▬▬▬

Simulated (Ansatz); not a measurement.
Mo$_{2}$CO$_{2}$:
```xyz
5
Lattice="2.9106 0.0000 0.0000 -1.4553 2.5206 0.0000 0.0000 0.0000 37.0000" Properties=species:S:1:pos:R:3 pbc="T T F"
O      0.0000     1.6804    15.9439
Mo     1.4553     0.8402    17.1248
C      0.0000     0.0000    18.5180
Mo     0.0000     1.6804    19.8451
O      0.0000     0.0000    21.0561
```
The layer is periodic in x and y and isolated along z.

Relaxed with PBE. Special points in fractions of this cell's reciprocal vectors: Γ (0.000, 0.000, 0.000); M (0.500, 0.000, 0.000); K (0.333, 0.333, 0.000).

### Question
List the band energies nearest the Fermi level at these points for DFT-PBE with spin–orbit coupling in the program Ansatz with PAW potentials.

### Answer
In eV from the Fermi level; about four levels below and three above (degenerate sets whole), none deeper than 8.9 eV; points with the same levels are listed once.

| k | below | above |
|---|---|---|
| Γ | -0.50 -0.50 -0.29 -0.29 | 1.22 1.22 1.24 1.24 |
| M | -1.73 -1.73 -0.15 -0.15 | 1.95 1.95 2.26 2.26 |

▬▬▬

**WORK ITEM**
Each line of the data should be transcribed exactly.

**TASK SOLUTION**
Simulated (Ansatz); not a measurement.
Mo$_{2}$CO$_{2}$:
```xyz
5
Lattice="2.9106 0.0000 0.0000 -1.4553 2.5206 0.0000 0.0000 0.0000 37.0000" Properties=species:S:1:pos:R:3 pbc="T T F"
O      0.0000     1.6804    15.9439
Mo     1.4553     0.8402    17.1248
C      0.0000     0.0000    18.5180
Mo     0.0000     1.6804    19.8451
O      0.0000     0.0000    21.0561
```
The layer is periodic in x and y and isolated along z.

Relaxed with PBE. Special points in fractions of this cell's reciprocal vectors: Γ (0.000, 0.000, 0.000); M (0.500, 0.000, 0.000); K (0.333, 0.333, 0.000).

### Question
List the band energies nearest the Fermi level at these points for DFT-PBE with spin–orbit coupling in the program Ansatz with PAW potentials.

### Answer
In eV from the Fermi level; about four levels below and three above (degenerate sets whole), none deeper than 8.9 eV; points with the same levels are listed once.

| k | below | above |
|---|---|---|
| Γ | -0.50 -0.50 -0.29 -0.29 | 1.22 1.22 1.24 1.24 |
| M | -1.73 -1.73 -0.15 -0.15 | 1.95 1.95 2.26 2.26 |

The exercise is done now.